[Data excerpts]:
§ §

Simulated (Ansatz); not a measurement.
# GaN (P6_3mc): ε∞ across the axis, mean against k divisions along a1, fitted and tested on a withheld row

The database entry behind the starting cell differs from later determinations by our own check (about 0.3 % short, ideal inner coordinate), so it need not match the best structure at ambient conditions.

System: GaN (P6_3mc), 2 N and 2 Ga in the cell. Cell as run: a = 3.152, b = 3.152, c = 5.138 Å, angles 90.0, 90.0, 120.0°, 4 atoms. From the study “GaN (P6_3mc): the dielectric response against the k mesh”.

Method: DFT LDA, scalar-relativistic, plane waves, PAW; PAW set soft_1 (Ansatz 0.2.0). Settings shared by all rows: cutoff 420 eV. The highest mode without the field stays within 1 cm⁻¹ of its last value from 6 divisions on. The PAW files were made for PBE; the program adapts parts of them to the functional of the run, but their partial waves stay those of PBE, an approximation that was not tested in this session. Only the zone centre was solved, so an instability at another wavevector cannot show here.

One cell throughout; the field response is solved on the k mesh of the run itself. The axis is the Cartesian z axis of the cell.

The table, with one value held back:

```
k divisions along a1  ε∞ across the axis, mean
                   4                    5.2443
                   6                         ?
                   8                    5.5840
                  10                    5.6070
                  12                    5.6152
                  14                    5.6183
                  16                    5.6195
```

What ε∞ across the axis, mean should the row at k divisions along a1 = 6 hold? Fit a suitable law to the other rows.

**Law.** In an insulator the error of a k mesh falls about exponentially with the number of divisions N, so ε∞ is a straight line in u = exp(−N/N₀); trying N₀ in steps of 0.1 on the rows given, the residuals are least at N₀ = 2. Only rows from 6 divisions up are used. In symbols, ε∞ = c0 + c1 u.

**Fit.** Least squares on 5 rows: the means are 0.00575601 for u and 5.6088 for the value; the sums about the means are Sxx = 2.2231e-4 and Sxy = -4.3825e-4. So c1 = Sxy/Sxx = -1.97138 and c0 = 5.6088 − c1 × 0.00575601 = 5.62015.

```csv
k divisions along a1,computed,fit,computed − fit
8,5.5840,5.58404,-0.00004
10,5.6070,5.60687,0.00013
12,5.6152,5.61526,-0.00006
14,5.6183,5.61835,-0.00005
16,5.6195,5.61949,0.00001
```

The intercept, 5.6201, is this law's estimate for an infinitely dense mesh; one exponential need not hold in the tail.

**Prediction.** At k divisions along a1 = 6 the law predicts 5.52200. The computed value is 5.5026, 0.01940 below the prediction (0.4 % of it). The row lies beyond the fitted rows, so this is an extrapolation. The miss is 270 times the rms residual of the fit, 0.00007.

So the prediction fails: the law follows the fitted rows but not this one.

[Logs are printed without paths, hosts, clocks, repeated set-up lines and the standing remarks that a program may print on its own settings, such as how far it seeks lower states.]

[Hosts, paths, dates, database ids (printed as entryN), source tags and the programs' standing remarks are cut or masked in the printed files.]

§ §

[Action item]: Transcribe the records from their first line. Stop after the line with "The database entry", including it.

[Response]:
Simulated (Ansatz); not a measurement.
# GaN (P6_3mc): ε∞ across the axis, mean against k divisions along a1, fitted and tested on a withheld row

The database entry behind the starting cell differs from later determinations by our own check (about 0.3 % short, ideal inner coordinate), so it need not match the best structure at ambient conditions.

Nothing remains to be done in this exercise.